Exactly as written, transcribe each line of the listing.

>>
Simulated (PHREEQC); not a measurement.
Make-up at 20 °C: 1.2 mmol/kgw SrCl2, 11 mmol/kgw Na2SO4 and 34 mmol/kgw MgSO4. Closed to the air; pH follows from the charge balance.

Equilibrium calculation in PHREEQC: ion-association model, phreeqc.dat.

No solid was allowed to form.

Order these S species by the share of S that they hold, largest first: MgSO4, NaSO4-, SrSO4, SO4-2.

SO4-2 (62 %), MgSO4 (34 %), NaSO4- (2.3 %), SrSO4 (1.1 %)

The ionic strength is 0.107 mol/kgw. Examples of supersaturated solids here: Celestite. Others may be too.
<<

Answer area
Simulated (PHREEQC); not a measurement.
Make-up at 20 °C: 1.2 mmol/kgw SrCl2, 11 mmol/kgw Na2SO4 and 34 mmol/kgw MgSO4. Closed to the air; pH follows from the charge balance.

Equilibrium calculation in PHREEQC: ion-association model, phreeqc.dat.

No solid was allowed to form.

Order these S species by the share of S that they hold, largest first: MgSO4, NaSO4-, SrSO4, SO4-2.

SO4-2 (62 %), MgSO4 (34 %), NaSO4- (2.3 %), SrSO4 (1.1 %)

The ionic strength is 0.107 mol/kgw. Examples of supersaturated solids here: Celestite. Others may be too.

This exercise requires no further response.